■ **Work item**
In the records below, find the line that contains "Material: LaAlPt, density" and the line that contains "Task: How do", then retype exactly those two lines and every line between them.

■ **Recorded information**
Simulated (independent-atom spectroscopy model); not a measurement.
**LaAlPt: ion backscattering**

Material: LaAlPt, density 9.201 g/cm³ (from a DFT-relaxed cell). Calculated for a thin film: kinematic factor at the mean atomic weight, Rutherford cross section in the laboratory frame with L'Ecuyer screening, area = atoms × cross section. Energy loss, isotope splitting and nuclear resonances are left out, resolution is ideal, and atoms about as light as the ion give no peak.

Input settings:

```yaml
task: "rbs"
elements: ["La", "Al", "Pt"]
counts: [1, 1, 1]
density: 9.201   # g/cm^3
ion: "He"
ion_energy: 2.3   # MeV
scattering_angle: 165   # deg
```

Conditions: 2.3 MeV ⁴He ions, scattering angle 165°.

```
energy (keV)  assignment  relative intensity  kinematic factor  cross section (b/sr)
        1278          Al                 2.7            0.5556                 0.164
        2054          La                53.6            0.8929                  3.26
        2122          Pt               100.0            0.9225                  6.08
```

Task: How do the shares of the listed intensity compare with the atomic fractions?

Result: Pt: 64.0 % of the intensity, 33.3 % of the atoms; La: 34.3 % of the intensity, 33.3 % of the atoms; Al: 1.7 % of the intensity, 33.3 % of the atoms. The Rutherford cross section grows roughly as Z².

■ **Solution**
Material: LaAlPt, density 9.201 g/cm³ (from a DFT-relaxed cell). Calculated for a thin film: kinematic factor at the mean atomic weight, Rutherford cross section in the laboratory frame with L'Ecuyer screening, area = atoms × cross section. Energy loss, isotope splitting and nuclear resonances are left out, resolution is ideal, and atoms about as light as the ion give no peak.

Input settings:

```yaml
task: "rbs"
elements: ["La", "Al", "Pt"]
counts: [1, 1, 1]
density: 9.201   # g/cm^3
ion: "He"
ion_energy: 2.3   # MeV
scattering_angle: 165   # deg
```

Conditions: 2.3 MeV ⁴He ions, scattering angle 165°.

```
energy (keV)  assignment  relative intensity  kinematic factor  cross section (b/sr)
        1278          Al                 2.7            0.5556                 0.164
        2054          La                53.6            0.8929                  3.26
        2122          Pt               100.0            0.9225                  6.08
```

Task: How do the shares of the listed intensity compare with the atomic fractions?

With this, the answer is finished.